**Information supplied:**
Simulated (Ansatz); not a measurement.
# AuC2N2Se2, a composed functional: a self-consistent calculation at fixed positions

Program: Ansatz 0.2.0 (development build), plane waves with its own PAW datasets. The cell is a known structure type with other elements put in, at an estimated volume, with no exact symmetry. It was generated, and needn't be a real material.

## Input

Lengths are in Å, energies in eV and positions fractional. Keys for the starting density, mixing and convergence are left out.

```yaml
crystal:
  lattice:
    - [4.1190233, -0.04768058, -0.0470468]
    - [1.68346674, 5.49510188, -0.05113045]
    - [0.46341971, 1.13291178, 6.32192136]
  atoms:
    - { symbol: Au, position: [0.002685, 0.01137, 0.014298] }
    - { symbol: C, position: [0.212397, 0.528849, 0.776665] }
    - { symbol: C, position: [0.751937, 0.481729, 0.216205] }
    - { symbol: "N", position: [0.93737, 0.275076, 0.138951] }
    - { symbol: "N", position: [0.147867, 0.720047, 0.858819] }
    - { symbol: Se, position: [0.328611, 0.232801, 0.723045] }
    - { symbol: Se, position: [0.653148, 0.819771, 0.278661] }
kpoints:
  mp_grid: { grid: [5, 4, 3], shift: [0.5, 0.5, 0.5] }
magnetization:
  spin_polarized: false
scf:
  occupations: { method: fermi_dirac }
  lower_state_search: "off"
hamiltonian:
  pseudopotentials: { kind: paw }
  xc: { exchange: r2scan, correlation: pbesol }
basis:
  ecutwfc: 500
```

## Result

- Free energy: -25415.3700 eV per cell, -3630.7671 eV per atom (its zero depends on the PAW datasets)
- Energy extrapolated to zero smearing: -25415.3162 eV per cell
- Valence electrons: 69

**Work request:** Of the lines above, extract only those from the line with "# AuC2N2Se2, a" to the line with "- Energy extrapolated", both included, exactly as written.

**Exercise result:**
# AuC2N2Se2, a composed functional: a self-consistent calculation at fixed positions

Program: Ansatz 0.2.0 (development build), plane waves with its own PAW datasets. The cell is a known structure type with other elements put in, at an estimated volume, with no exact symmetry. It was generated, and needn't be a real material.

## Input

Lengths are in Å, energies in eV and positions fractional. Keys for the starting density, mixing and convergence are left out.

```yaml
crystal:
  lattice:
    - [4.1190233, -0.04768058, -0.0470468]
    - [1.68346674, 5.49510188, -0.05113045]
    - [0.46341971, 1.13291178, 6.32192136]
  atoms:
    - { symbol: Au, position: [0.002685, 0.01137, 0.014298] }
    - { symbol: C, position: [0.212397, 0.528849, 0.776665] }
    - { symbol: C, position: [0.751937, 0.481729, 0.216205] }
    - { symbol: "N", position: [0.93737, 0.275076, 0.138951] }
    - { symbol: "N", position: [0.147867, 0.720047, 0.858819] }
    - { symbol: Se, position: [0.328611, 0.232801, 0.723045] }
    - { symbol: Se, position: [0.653148, 0.819771, 0.278661] }
kpoints:
  mp_grid: { grid: [5, 4, 3], shift: [0.5, 0.5, 0.5] }
magnetization:
  spin_polarized: false
scf:
  occupations: { method: fermi_dirac }
  lower_state_search: "off"
hamiltonian:
  pseudopotentials: { kind: paw }
  xc: { exchange: r2scan, correlation: pbesol }
basis:
  ecutwfc: 500
```

## Result

- Free energy: -25415.3700 eV per cell, -3630.7671 eV per atom (its zero depends on the PAW datasets)
- Energy extrapolated to zero smearing: -25415.3162 eV per cell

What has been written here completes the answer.